• _ACTION ITEM_: Print the listing below from its opening line through the line holding "### 2. Choosing the state", both ends included.

• _RECORDED INFORMATION_:
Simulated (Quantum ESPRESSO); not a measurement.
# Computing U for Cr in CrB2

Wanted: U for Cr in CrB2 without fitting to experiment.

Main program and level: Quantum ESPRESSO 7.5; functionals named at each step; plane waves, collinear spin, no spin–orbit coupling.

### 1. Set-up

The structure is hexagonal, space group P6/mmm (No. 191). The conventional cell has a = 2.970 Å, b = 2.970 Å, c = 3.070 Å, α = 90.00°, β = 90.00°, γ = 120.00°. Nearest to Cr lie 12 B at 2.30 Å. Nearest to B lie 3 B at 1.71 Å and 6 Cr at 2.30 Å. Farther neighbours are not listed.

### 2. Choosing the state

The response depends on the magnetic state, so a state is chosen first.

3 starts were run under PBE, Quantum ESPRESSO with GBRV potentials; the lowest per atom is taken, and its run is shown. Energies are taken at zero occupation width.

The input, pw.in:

• _RESPONSE AREA_:
Simulated (Quantum ESPRESSO); not a measurement.
# Computing U for Cr in CrB2

Wanted: U for Cr in CrB2 without fitting to experiment.

Main program and level: Quantum ESPRESSO 7.5; functionals named at each step; plane waves, collinear spin, no spin–orbit coupling.

### 1. Set-up

The structure is hexagonal, space group P6/mmm (No. 191). The conventional cell has a = 2.970 Å, b = 2.970 Å, c = 3.070 Å, α = 90.00°, β = 90.00°, γ = 120.00°. Nearest to Cr lie 12 B at 2.30 Å. Nearest to B lie 3 B at 1.71 Å and 6 Cr at 2.30 Å. Farther neighbours are not listed.

### 2. Choosing the state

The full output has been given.